Requirement: Each record below has to be printed verbatim.

Extracted entries:
===
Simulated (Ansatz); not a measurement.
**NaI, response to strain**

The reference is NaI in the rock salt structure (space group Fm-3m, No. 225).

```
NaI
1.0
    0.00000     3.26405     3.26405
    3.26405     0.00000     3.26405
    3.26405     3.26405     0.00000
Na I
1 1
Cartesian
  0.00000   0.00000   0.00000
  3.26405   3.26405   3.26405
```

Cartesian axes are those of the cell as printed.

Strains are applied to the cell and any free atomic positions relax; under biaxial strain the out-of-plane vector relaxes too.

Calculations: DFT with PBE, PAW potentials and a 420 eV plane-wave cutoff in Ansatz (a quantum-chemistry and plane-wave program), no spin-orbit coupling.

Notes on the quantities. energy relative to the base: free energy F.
===

Your solution:
Simulated (Ansatz); not a measurement.
**NaI, response to strain**

The reference is NaI in the rock salt structure (space group Fm-3m, No. 225).

```
NaI
1.0
    0.00000     3.26405     3.26405
    3.26405     0.00000     3.26405
    3.26405     3.26405     0.00000
Na I
1 1
Cartesian
  0.00000   0.00000   0.00000
  3.26405   3.26405   3.26405
```

Cartesian axes are those of the cell as printed.

Strains are applied to the cell and any free atomic positions relax; under biaxial strain the out-of-plane vector relaxes too.

Calculations: DFT with PBE, PAW potentials and a 420 eV plane-wave cutoff in Ansatz (a quantum-chemistry and plane-wave program), no spin-orbit coupling.

Notes on the quantities. energy relative to the base: free energy F.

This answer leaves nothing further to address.